** Opening Data extracts block **

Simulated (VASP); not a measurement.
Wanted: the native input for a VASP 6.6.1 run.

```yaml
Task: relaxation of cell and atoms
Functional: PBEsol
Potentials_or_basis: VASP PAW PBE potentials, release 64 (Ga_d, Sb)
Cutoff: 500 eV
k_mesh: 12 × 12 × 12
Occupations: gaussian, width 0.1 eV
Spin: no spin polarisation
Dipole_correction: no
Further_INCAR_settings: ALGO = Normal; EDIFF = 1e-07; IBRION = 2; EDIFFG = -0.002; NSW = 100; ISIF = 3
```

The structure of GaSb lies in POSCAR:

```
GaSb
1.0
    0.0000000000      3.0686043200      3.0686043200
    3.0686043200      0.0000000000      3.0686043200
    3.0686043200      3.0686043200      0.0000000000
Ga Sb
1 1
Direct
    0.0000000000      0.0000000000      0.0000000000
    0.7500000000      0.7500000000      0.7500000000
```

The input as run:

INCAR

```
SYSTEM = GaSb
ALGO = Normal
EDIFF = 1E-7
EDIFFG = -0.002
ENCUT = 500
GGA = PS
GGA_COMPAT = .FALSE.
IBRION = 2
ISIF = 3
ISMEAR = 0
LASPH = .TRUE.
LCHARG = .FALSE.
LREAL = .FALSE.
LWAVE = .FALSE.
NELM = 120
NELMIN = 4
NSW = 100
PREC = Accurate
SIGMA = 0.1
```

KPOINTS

** Closing Data extracts block **

All of the data above is to be transcribed without alteration.

● Expected answer:
Simulated (VASP); not a measurement.
Wanted: the native input for a VASP 6.6.1 run.

```yaml
Task: relaxation of cell and atoms
Functional: PBEsol
Potentials_or_basis: VASP PAW PBE potentials, release 64 (Ga_d, Sb)
Cutoff: 500 eV
k_mesh: 12 × 12 × 12
Occupations: gaussian, width 0.1 eV
Spin: no spin polarisation
Dipole_correction: no
Further_INCAR_settings: ALGO = Normal; EDIFF = 1e-07; IBRION = 2; EDIFFG = -0.002; NSW = 100; ISIF = 3
```

The structure of GaSb lies in POSCAR:

```
GaSb
1.0
    0.0000000000      3.0686043200      3.0686043200
    3.0686043200      0.0000000000      3.0686043200
    3.0686043200      3.0686043200      0.0000000000
Ga Sb
1 1
Direct
    0.0000000000      0.0000000000      0.0000000000
    0.7500000000      0.7500000000      0.7500000000
```

The input as run:

INCAR

```
SYSTEM = GaSb
ALGO = Normal
EDIFF = 1E-7
EDIFFG = -0.002
ENCUT = 500
GGA = PS
GGA_COMPAT = .FALSE.
IBRION = 2
ISIF = 3
ISMEAR = 0
LASPH = .TRUE.
LCHARG = .FALSE.
LREAL = .FALSE.
LWAVE = .FALSE.
NELM = 120
NELMIN = 4
NSW = 100
PREC = Accurate
SIGMA = 0.1
```

KPOINTS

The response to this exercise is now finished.